▸ EXERCISE
What you give must be exactly the lines of the material from the first through the line that contains "Key: A = Goethite", inclusive, and no others.

▸ EXTRACTED INFORMATION
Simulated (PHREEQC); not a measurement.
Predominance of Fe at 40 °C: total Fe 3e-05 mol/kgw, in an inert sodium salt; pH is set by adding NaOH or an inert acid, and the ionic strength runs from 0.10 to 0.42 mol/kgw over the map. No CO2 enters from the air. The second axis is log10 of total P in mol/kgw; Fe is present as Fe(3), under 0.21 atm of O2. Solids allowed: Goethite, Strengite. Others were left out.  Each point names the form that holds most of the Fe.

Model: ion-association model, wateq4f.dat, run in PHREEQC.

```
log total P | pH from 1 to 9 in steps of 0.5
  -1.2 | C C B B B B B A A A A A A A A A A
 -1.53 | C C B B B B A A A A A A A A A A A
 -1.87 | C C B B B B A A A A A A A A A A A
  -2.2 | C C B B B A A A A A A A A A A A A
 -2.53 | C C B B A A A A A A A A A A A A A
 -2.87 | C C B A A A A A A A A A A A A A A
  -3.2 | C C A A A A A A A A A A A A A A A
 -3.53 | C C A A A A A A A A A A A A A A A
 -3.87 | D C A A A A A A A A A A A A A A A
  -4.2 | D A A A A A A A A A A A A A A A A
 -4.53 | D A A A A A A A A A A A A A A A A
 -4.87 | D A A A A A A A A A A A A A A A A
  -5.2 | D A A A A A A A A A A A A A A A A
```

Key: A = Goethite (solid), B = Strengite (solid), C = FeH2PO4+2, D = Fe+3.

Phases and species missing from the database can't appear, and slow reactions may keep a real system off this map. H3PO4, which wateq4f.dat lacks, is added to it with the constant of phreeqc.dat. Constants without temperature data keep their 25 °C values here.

▸ WRITTEN ANSWER
Simulated (PHREEQC); not a measurement.
Predominance of Fe at 40 °C: total Fe 3e-05 mol/kgw, in an inert sodium salt; pH is set by adding NaOH or an inert acid, and the ionic strength runs from 0.10 to 0.42 mol/kgw over the map. No CO2 enters from the air. The second axis is log10 of total P in mol/kgw; Fe is present as Fe(3), under 0.21 atm of O2. Solids allowed: Goethite, Strengite. Others were left out.  Each point names the form that holds most of the Fe.

Model: ion-association model, wateq4f.dat, run in PHREEQC.

```
log total P | pH from 1 to 9 in steps of 0.5
  -1.2 | C C B B B B B A A A A A A A A A A
 -1.53 | C C B B B B A A A A A A A A A A A
 -1.87 | C C B B B B A A A A A A A A A A A
  -2.2 | C C B B B A A A A A A A A A A A A
 -2.53 | C C B B A A A A A A A A A A A A A
 -2.87 | C C B A A A A A A A A A A A A A A
  -3.2 | C C A A A A A A A A A A A A A A A
 -3.53 | C C A A A A A A A A A A A A A A A
 -3.87 | D C A A A A A A A A A A A A A A A
  -4.2 | D A A A A A A A A A A A A A A A A
 -4.53 | D A A A A A A A A A A A A A A A A
 -4.87 | D A A A A A A A A A A A A A A A A
  -5.2 | D A A A A A A A A A A A A A A A A
```

Key: A = Goethite (solid), B = Strengite (solid), C = FeH2PO4+2, D = Fe+3.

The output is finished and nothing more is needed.